---------- SUPPLIED DATA

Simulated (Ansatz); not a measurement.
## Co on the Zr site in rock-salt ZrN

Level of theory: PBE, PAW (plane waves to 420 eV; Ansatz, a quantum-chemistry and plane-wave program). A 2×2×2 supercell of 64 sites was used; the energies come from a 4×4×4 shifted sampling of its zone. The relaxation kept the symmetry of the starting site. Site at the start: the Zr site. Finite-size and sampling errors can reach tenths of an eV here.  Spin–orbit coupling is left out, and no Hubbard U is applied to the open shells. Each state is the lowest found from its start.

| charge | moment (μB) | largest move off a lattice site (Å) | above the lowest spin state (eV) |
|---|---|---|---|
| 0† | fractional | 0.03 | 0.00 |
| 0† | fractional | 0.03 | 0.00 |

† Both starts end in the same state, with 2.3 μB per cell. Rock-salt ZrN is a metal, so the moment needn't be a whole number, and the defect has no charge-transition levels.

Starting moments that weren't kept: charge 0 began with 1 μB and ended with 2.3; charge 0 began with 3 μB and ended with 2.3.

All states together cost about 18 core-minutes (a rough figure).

--------------------

— WORK TASK —
The lines to extract from the data above begin with the line containing "Level of theory: PBE, PAW" and end with the line containing "no charge-transition levels.". Extract them exactly, including both.

— RESPONSE BOX —
Level of theory: PBE, PAW (plane waves to 420 eV; Ansatz, a quantum-chemistry and plane-wave program). A 2×2×2 supercell of 64 sites was used; the energies come from a 4×4×4 shifted sampling of its zone. The relaxation kept the symmetry of the starting site. Site at the start: the Zr site. Finite-size and sampling errors can reach tenths of an eV here.  Spin–orbit coupling is left out, and no Hubbard U is applied to the open shells. Each state is the lowest found from its start.

| charge | moment (μB) | largest move off a lattice site (Å) | above the lowest spin state (eV) |
|---|---|---|---|
| 0† | fractional | 0.03 | 0.00 |
| 0† | fractional | 0.03 | 0.00 |

† Both starts end in the same state, with 2.3 μB per cell. Rock-salt ZrN is a metal, so the moment needn't be a whole number, and the defect has no charge-transition levels.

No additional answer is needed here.